(ENTRIES SHOWN)

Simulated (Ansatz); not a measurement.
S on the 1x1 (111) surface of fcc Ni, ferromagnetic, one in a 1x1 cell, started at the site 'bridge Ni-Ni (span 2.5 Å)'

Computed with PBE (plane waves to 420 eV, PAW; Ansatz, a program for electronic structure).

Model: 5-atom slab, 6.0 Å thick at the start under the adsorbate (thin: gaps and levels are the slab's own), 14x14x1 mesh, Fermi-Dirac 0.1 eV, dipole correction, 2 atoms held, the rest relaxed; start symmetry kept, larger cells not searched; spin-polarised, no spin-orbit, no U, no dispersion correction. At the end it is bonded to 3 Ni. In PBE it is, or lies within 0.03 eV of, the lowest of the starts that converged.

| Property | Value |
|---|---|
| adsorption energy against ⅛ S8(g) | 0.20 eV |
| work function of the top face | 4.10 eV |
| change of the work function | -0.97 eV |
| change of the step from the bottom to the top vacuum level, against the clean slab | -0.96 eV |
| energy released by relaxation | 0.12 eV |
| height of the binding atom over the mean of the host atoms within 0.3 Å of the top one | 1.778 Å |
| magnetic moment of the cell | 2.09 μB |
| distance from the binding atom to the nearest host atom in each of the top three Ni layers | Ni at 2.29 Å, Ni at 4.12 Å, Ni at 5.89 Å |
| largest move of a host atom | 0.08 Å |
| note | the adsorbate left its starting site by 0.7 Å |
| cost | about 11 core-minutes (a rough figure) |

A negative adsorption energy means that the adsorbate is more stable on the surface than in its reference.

(End ENTRIES SHOWN)

[ACTIVITY]
All that should appear in the response is the run of lines from the first line of the entries through the line containing "cell | 2.09 μB |", copied exactly.

[TASK RESPONSE]
Simulated (Ansatz); not a measurement.
S on the 1x1 (111) surface of fcc Ni, ferromagnetic, one in a 1x1 cell, started at the site 'bridge Ni-Ni (span 2.5 Å)'

Computed with PBE (plane waves to 420 eV, PAW; Ansatz, a program for electronic structure).

Model: 5-atom slab, 6.0 Å thick at the start under the adsorbate (thin: gaps and levels are the slab's own), 14x14x1 mesh, Fermi-Dirac 0.1 eV, dipole correction, 2 atoms held, the rest relaxed; start symmetry kept, larger cells not searched; spin-polarised, no spin-orbit, no U, no dispersion correction. At the end it is bonded to 3 Ni. In PBE it is, or lies within 0.03 eV of, the lowest of the starts that converged.

| Property | Value |
|---|---|
| adsorption energy against ⅛ S8(g) | 0.20 eV |
| work function of the top face | 4.10 eV |
| change of the work function | -0.97 eV |
| change of the step from the bottom to the top vacuum level, against the clean slab | -0.96 eV |
| energy released by relaxation | 0.12 eV |
| height of the binding atom over the mean of the host atoms within 0.3 Å of the top one | 1.778 Å |
| magnetic moment of the cell | 2.09 μB |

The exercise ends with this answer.